========================================================================

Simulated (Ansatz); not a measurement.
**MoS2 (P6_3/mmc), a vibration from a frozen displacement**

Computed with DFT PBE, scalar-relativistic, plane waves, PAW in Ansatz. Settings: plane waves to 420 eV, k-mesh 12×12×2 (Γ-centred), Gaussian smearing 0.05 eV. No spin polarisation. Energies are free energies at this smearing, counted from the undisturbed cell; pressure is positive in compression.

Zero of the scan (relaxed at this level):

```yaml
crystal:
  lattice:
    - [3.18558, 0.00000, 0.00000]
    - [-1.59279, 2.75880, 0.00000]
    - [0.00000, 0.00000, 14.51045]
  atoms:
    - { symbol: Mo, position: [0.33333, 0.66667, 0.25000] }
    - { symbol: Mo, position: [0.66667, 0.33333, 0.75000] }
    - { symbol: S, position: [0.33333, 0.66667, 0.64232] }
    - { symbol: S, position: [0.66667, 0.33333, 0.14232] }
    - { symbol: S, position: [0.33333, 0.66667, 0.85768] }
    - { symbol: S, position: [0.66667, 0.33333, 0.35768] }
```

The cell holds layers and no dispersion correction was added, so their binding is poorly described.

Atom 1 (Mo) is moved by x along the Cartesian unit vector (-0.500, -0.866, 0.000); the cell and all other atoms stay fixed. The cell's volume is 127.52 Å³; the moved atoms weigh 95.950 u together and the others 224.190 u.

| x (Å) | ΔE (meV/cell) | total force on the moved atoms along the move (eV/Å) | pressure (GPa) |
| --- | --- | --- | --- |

========================================================================

Action item:
The full set of lines above should be retyped without a single change.

Answer section:
Simulated (Ansatz); not a measurement.
**MoS2 (P6_3/mmc), a vibration from a frozen displacement**

Computed with DFT PBE, scalar-relativistic, plane waves, PAW in Ansatz. Settings: plane waves to 420 eV, k-mesh 12×12×2 (Γ-centred), Gaussian smearing 0.05 eV. No spin polarisation. Energies are free energies at this smearing, counted from the undisturbed cell; pressure is positive in compression.

Zero of the scan (relaxed at this level):

```yaml
crystal:
  lattice:
    - [3.18558, 0.00000, 0.00000]
    - [-1.59279, 2.75880, 0.00000]
    - [0.00000, 0.00000, 14.51045]
  atoms:
    - { symbol: Mo, position: [0.33333, 0.66667, 0.25000] }
    - { symbol: Mo, position: [0.66667, 0.33333, 0.75000] }
    - { symbol: S, position: [0.33333, 0.66667, 0.64232] }
    - { symbol: S, position: [0.66667, 0.33333, 0.14232] }
    - { symbol: S, position: [0.33333, 0.66667, 0.85768] }
    - { symbol: S, position: [0.66667, 0.33333, 0.35768] }
```

The cell holds layers and no dispersion correction was added, so their binding is poorly described.

Atom 1 (Mo) is moved by x along the Cartesian unit vector (-0.500, -0.866, 0.000); the cell and all other atoms stay fixed. The cell's volume is 127.52 Å³; the moved atoms weigh 95.950 u together and the others 224.190 u.

| x (Å) | ΔE (meV/cell) | total force on the moved atoms along the move (eV/Å) | pressure (GPa) |
| --- | --- | --- | --- |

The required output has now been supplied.